Recorded information:
——————————
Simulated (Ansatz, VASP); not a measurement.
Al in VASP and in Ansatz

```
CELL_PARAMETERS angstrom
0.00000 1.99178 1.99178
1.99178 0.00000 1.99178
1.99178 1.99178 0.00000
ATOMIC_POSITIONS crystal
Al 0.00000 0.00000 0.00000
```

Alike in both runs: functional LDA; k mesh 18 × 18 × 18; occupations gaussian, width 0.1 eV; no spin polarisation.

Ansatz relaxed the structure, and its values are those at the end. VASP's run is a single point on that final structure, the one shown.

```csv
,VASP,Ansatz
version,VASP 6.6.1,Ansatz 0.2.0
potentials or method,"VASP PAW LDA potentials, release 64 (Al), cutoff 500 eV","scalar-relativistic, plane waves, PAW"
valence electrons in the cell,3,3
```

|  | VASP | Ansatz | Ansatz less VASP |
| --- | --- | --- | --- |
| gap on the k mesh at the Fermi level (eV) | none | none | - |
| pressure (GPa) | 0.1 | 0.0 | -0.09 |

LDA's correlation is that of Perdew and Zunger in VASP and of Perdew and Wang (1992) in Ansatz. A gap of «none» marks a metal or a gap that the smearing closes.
——————————

Work request: Everything from the first line of the records above to the line containing "0.0 | -0.09 |", inclusive, should be repeated exactly; leave out the rest.

Task output:
Simulated (Ansatz, VASP); not a measurement.
Al in VASP and in Ansatz

```
CELL_PARAMETERS angstrom
0.00000 1.99178 1.99178
1.99178 0.00000 1.99178
1.99178 1.99178 0.00000
ATOMIC_POSITIONS crystal
Al 0.00000 0.00000 0.00000
```

Alike in both runs: functional LDA; k mesh 18 × 18 × 18; occupations gaussian, width 0.1 eV; no spin polarisation.

Ansatz relaxed the structure, and its values are those at the end. VASP's run is a single point on that final structure, the one shown.

```csv
,VASP,Ansatz
version,VASP 6.6.1,Ansatz 0.2.0
potentials or method,"VASP PAW LDA potentials, release 64 (Al), cutoff 500 eV","scalar-relativistic, plane waves, PAW"
valence electrons in the cell,3,3
```

|  | VASP | Ansatz | Ansatz less VASP |
| --- | --- | --- | --- |
| gap on the k mesh at the Fermi level (eV) | none | none | - |
| pressure (GPa) | 0.1 | 0.0 | -0.09 |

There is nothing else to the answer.